### Dataset entries

▬▬▬▬▬▬

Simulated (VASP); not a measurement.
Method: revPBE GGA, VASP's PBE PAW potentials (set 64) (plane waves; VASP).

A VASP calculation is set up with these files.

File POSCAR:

▬▬▬▬▬▬

The full set of entries above should be given again exactly.

### Response area
Simulated (VASP); not a measurement.
Method: revPBE GGA, VASP's PBE PAW potentials (set 64) (plane waves; VASP).

A VASP calculation is set up with these files.

File POSCAR:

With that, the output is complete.